WORK ORDER: Produce a verbatim copy of the entries listed below.

DATA TO EXAMINE:
....
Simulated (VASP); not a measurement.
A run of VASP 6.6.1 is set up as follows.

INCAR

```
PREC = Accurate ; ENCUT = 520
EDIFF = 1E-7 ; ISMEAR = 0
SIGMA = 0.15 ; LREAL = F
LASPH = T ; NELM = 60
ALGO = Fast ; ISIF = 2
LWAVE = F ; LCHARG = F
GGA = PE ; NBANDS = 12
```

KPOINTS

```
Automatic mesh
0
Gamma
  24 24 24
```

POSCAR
....

TASK OUTPUT:
Simulated (VASP); not a measurement.
A run of VASP 6.6.1 is set up as follows.

INCAR

```
PREC = Accurate ; ENCUT = 520
EDIFF = 1E-7 ; ISMEAR = 0
SIGMA = 0.15 ; LREAL = F
LASPH = T ; NELM = 60
ALGO = Fast ; ISIF = 2
LWAVE = F ; LCHARG = F
GGA = PE ; NBANDS = 12
```

KPOINTS

```
Automatic mesh
0
Gamma
  24 24 24
```

POSCAR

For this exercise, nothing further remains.